### Assignment
Please return, with no alterations, the lines below from the very first through the one that contains "11 atoms, charge".

### Extracted information
——

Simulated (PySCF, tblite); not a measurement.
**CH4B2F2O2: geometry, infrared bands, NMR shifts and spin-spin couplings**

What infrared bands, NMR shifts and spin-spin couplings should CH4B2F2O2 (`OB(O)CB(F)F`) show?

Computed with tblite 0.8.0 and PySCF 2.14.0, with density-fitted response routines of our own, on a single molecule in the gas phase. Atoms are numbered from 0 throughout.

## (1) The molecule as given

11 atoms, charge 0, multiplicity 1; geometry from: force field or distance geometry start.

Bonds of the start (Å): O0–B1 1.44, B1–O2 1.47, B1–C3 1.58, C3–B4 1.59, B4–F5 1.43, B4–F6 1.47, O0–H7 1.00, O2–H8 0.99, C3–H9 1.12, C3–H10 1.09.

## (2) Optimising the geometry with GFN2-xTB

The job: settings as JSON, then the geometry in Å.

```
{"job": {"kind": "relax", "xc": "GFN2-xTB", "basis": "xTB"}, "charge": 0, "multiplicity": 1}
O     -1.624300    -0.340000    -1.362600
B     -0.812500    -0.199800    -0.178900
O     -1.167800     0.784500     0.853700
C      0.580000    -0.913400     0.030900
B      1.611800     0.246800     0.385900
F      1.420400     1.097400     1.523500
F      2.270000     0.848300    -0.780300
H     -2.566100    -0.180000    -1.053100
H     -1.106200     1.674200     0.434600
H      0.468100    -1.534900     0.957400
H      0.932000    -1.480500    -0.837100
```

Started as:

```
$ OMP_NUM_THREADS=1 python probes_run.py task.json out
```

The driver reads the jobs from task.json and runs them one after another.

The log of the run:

——

### Result
Simulated (PySCF, tblite); not a measurement.
**CH4B2F2O2: geometry, infrared bands, NMR shifts and spin-spin couplings**

What infrared bands, NMR shifts and spin-spin couplings should CH4B2F2O2 (`OB(O)CB(F)F`) show?

Computed with tblite 0.8.0 and PySCF 2.14.0, with density-fitted response routines of our own, on a single molecule in the gas phase. Atoms are numbered from 0 throughout.

## (1) The molecule as given

11 atoms, charge 0, multiplicity 1; geometry from: force field or distance geometry start.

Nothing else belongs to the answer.